------ Data supplied ------

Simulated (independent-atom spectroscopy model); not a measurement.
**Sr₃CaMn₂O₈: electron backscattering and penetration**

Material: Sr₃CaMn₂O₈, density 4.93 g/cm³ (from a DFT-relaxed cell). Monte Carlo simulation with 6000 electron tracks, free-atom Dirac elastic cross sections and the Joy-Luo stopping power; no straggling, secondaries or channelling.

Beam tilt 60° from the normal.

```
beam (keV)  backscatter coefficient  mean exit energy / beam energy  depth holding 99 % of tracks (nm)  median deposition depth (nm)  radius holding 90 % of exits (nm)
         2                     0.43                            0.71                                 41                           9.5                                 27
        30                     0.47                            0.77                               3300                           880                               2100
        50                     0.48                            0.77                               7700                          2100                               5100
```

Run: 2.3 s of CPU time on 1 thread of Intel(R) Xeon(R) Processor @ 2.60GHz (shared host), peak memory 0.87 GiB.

------

* [Brief]
Using the entries above, extract exactly the span from the line with "backscattering and penetration**" to the line with "Material: Sr₃CaMn₂O₈, density", both lines included; leave out everything else.

* [Task result]
**Sr₃CaMn₂O₈: electron backscattering and penetration**

Material: Sr₃CaMn₂O₈, density 4.93 g/cm³ (from a DFT-relaxed cell). Monte Carlo simulation with 6000 electron tracks, free-atom Dirac elastic cross sections and the Joy-Luo stopping power; no straggling, secondaries or channelling.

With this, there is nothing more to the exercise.